Work order:
Set down the data that follows again, exactly as written.

Record set:
=== Begin Enclosure ===

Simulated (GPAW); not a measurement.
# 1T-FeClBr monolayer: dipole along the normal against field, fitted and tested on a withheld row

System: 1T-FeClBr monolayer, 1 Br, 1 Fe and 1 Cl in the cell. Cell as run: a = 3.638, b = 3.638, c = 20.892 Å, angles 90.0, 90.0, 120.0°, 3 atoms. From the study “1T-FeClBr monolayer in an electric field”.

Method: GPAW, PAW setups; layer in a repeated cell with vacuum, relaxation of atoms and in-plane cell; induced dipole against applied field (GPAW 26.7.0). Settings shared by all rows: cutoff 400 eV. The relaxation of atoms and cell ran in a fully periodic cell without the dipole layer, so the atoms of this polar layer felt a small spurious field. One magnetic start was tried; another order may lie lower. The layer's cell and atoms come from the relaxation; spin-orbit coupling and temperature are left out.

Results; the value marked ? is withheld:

=== End Enclosure ===

Exercise solution:
Simulated (GPAW); not a measurement.
# 1T-FeClBr monolayer: dipole along the normal against field, fitted and tested on a withheld row

System: 1T-FeClBr monolayer, 1 Br, 1 Fe and 1 Cl in the cell. Cell as run: a = 3.638, b = 3.638, c = 20.892 Å, angles 90.0, 90.0, 120.0°, 3 atoms. From the study “1T-FeClBr monolayer in an electric field”.

Method: GPAW, PAW setups; layer in a repeated cell with vacuum, relaxation of atoms and in-plane cell; induced dipole against applied field (GPAW 26.7.0). Settings shared by all rows: cutoff 400 eV. The relaxation of atoms and cell ran in a fully periodic cell without the dipole layer, so the atoms of this polar layer felt a small spurious field. One magnetic start was tried; another order may lie lower. The layer's cell and atoms come from the relaxation; spin-orbit coupling and temperature are left out.

Results; the value marked ? is withheld:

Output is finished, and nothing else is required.